Assigned task:
Return the full set of entries exactly. Omit none.

Dataset excerpts:
*** Begin section ***

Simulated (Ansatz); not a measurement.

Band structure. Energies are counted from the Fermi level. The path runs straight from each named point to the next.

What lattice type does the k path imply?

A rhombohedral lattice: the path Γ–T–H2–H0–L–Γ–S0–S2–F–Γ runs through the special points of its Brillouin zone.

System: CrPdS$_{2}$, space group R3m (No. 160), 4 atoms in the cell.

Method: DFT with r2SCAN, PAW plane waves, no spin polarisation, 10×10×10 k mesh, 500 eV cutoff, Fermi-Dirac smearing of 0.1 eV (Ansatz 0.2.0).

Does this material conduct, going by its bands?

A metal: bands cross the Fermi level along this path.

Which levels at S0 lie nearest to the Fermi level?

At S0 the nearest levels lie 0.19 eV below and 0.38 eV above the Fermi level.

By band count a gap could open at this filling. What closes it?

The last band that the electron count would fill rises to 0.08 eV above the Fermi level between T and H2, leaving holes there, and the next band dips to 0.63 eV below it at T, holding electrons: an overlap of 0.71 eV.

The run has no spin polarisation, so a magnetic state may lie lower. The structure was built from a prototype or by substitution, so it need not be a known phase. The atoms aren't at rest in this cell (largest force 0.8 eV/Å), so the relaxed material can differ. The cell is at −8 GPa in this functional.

*** End section ***

Answer area:
Simulated (Ansatz); not a measurement.

Band structure. Energies are counted from the Fermi level. The path runs straight from each named point to the next.

What lattice type does the k path imply?

A rhombohedral lattice: the path Γ–T–H2–H0–L–Γ–S0–S2–F–Γ runs through the special points of its Brillouin zone.

System: CrPdS$_{2}$, space group R3m (No. 160), 4 atoms in the cell.

Method: DFT with r2SCAN, PAW plane waves, no spin polarisation, 10×10×10 k mesh, 500 eV cutoff, Fermi-Dirac smearing of 0.1 eV (Ansatz 0.2.0).

Does this material conduct, going by its bands?

A metal: bands cross the Fermi level along this path.

Which levels at S0 lie nearest to the Fermi level?

At S0 the nearest levels lie 0.19 eV below and 0.38 eV above the Fermi level.

By band count a gap could open at this filling. What closes it?

The last band that the electron count would fill rises to 0.08 eV above the Fermi level between T and H2, leaving holes there, and the next band dips to 0.63 eV below it at T, holding electrons: an overlap of 0.71 eV.

The run has no spin polarisation, so a magnetic state may lie lower. The structure was built from a prototype or by substitution, so it need not be a known phase. The atoms aren't at rest in this cell (largest force 0.8 eV/Å), so the relaxed material can differ. The cell is at −8 GPa in this functional.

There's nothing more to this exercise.